_Required action_: Return only the lines from the top of the material through the line marked by "- Conventional cell: a = 5.946 Å", unaltered.

_Extracted entries_:
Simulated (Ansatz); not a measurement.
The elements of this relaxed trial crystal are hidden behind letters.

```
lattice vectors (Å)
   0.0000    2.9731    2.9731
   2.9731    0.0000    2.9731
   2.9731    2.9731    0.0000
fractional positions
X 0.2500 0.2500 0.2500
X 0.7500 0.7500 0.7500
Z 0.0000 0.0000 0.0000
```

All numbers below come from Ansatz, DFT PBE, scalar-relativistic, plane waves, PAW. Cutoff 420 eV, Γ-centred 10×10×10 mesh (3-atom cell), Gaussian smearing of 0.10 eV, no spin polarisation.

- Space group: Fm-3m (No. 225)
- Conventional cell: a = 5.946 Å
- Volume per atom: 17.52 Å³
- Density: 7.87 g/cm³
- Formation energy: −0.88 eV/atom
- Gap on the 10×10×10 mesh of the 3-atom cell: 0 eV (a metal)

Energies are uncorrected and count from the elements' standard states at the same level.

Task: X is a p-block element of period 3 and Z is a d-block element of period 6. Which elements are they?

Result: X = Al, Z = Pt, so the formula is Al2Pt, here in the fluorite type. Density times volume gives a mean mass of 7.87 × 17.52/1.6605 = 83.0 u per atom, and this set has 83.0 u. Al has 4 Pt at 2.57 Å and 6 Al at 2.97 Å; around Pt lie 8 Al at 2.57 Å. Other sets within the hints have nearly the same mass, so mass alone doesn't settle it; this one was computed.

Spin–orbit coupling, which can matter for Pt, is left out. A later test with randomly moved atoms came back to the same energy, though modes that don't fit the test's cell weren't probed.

_Exercise answer_:
Simulated (Ansatz); not a measurement.
The elements of this relaxed trial crystal are hidden behind letters.

```
lattice vectors (Å)
   0.0000    2.9731    2.9731
   2.9731    0.0000    2.9731
   2.9731    2.9731    0.0000
fractional positions
X 0.2500 0.2500 0.2500
X 0.7500 0.7500 0.7500
Z 0.0000 0.0000 0.0000
```

All numbers below come from Ansatz, DFT PBE, scalar-relativistic, plane waves, PAW. Cutoff 420 eV, Γ-centred 10×10×10 mesh (3-atom cell), Gaussian smearing of 0.10 eV, no spin polarisation.

- Space group: Fm-3m (No. 225)
- Conventional cell: a = 5.946 Å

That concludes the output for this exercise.